________________
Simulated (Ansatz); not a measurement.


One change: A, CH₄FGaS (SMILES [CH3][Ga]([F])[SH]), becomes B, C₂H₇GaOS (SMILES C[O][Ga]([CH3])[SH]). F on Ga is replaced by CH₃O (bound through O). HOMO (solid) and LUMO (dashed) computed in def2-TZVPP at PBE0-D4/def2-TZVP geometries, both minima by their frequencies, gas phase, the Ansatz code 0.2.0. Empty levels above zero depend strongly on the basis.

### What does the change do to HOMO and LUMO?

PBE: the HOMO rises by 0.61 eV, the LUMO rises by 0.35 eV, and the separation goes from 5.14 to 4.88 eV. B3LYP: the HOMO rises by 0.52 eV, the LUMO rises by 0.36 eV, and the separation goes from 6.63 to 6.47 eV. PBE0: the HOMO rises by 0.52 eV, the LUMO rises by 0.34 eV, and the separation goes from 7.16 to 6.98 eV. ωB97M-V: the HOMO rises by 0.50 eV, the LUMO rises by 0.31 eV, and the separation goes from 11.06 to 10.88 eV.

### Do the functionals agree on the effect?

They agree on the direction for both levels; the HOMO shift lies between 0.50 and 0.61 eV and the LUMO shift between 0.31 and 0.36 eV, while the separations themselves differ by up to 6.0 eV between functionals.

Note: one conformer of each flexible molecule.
________________

Exercise
Repeat exactly the lines of the listing from its first line through the line that holds "### Do the functionals agree on the effect?". Nothing else should appear.

Your solution
Simulated (Ansatz); not a measurement.


One change: A, CH₄FGaS (SMILES [CH3][Ga]([F])[SH]), becomes B, C₂H₇GaOS (SMILES C[O][Ga]([CH3])[SH]). F on Ga is replaced by CH₃O (bound through O). HOMO (solid) and LUMO (dashed) computed in def2-TZVPP at PBE0-D4/def2-TZVP geometries, both minima by their frequencies, gas phase, the Ansatz code 0.2.0. Empty levels above zero depend strongly on the basis.

### What does the change do to HOMO and LUMO?

PBE: the HOMO rises by 0.61 eV, the LUMO rises by 0.35 eV, and the separation goes from 5.14 to 4.88 eV. B3LYP: the HOMO rises by 0.52 eV, the LUMO rises by 0.36 eV, and the separation goes from 6.63 to 6.47 eV. PBE0: the HOMO rises by 0.52 eV, the LUMO rises by 0.34 eV, and the separation goes from 7.16 to 6.98 eV. ωB97M-V: the HOMO rises by 0.50 eV, the LUMO rises by 0.31 eV, and the separation goes from 11.06 to 10.88 eV.

### Do the functionals agree on the effect?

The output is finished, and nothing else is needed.